▶

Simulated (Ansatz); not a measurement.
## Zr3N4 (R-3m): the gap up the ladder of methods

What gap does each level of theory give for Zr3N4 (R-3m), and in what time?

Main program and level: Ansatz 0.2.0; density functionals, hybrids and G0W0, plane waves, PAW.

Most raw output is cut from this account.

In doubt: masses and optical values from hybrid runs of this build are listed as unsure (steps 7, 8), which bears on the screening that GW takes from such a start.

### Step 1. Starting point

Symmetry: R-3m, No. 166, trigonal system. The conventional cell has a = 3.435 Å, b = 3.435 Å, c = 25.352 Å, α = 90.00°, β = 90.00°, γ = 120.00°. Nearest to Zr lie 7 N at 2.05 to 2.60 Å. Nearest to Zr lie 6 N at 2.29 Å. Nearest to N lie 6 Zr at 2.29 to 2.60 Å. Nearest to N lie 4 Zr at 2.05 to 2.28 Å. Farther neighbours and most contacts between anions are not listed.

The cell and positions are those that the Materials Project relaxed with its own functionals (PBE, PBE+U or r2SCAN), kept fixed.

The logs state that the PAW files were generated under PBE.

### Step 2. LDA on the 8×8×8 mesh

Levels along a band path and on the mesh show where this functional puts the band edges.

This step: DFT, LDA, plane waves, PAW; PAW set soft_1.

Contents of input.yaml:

◀

-- WORK INSTRUCTION --
Exactly as they stand, please print the lines from the first line of the records above down to the line that includes "This step: DFT, LDA, plane", both of those included and no others.

-- WRITTEN ANSWER --
Simulated (Ansatz); not a measurement.
## Zr3N4 (R-3m): the gap up the ladder of methods

What gap does each level of theory give for Zr3N4 (R-3m), and in what time?

Main program and level: Ansatz 0.2.0; density functionals, hybrids and G0W0, plane waves, PAW.

Most raw output is cut from this account.

In doubt: masses and optical values from hybrid runs of this build are listed as unsure (steps 7, 8), which bears on the screening that GW takes from such a start.

### Step 1. Starting point

Symmetry: R-3m, No. 166, trigonal system. The conventional cell has a = 3.435 Å, b = 3.435 Å, c = 25.352 Å, α = 90.00°, β = 90.00°, γ = 120.00°. Nearest to Zr lie 7 N at 2.05 to 2.60 Å. Nearest to Zr lie 6 N at 2.29 Å. Nearest to N lie 6 Zr at 2.29 to 2.60 Å. Nearest to N lie 4 Zr at 2.05 to 2.28 Å. Farther neighbours and most contacts between anions are not listed.

The cell and positions are those that the Materials Project relaxed with its own functionals (PBE, PBE+U or r2SCAN), kept fixed.

The logs state that the PAW files were generated under PBE.

### Step 2. LDA on the 8×8×8 mesh

Levels along a band path and on the mesh show where this functional puts the band edges.

This step: DFT, LDA, plane waves, PAW; PAW set soft_1.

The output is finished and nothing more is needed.